===============

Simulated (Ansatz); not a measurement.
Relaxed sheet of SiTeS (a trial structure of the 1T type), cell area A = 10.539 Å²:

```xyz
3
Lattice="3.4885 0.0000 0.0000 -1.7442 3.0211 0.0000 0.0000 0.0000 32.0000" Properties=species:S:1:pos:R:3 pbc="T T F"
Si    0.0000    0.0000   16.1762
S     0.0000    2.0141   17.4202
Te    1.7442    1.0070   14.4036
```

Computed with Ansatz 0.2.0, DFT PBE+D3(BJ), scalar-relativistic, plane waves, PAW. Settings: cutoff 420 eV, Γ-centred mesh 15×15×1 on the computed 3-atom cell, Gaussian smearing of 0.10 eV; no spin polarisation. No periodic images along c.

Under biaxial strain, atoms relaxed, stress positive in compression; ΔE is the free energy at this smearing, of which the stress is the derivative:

===============

Work item: Word for word, restate the lines above from the line containing "Relaxed sheet of" through the line containing "Computed with Ansatz", with both included and nothing else.

Exercise output:
Relaxed sheet of SiTeS (a trial structure of the 1T type), cell area A = 10.539 Å²:

```xyz
3
Lattice="3.4885 0.0000 0.0000 -1.7442 3.0211 0.0000 0.0000 0.0000 32.0000" Properties=species:S:1:pos:R:3 pbc="T T F"
Si    0.0000    0.0000   16.1762
S     0.0000    2.0141   17.4202
Te    1.7442    1.0070   14.4036
```

Computed with Ansatz 0.2.0, DFT PBE+D3(BJ), scalar-relativistic, plane waves, PAW. Settings: cutoff 420 eV, Γ-centred mesh 15×15×1 on the computed 3-atom cell, Gaussian smearing of 0.10 eV; no spin polarisation. No periodic images along c.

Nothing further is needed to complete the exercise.